- **EXERCISE DATA**
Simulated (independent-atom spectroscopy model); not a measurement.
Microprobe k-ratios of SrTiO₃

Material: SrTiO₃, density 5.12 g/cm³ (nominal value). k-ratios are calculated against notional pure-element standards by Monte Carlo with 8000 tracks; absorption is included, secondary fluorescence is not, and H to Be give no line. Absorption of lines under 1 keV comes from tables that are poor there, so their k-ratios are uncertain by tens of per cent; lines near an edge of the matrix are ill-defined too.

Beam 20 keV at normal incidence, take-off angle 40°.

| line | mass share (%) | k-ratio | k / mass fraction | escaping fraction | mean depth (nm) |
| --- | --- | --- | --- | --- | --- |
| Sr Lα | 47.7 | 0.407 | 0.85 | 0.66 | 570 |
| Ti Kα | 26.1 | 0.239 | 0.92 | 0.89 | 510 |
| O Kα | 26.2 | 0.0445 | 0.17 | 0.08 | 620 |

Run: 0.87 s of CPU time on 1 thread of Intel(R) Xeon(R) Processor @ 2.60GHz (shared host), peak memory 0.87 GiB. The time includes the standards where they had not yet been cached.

- **WORK ITEM**
When you reach the line holding "Microprobe k-ratios of SrTiO₃" in the records above, begin reproducing exactly, stop after the line holding "0.08 | 620 |", and output nothing else.

- **EXERCISE SOLUTION**
Microprobe k-ratios of SrTiO₃

Material: SrTiO₃, density 5.12 g/cm³ (nominal value). k-ratios are calculated against notional pure-element standards by Monte Carlo with 8000 tracks; absorption is included, secondary fluorescence is not, and H to Be give no line. Absorption of lines under 1 keV comes from tables that are poor there, so their k-ratios are uncertain by tens of per cent; lines near an edge of the matrix are ill-defined too.

Beam 20 keV at normal incidence, take-off angle 40°.

| line | mass share (%) | k-ratio | k / mass fraction | escaping fraction | mean depth (nm) |
| --- | --- | --- | --- | --- | --- |
| Sr Lα | 47.7 | 0.407 | 0.85 | 0.66 | 570 |
| Ti Kα | 26.1 | 0.239 | 0.92 | 0.89 | 510 |
| O Kα | 26.2 | 0.0445 | 0.17 | 0.08 | 620 |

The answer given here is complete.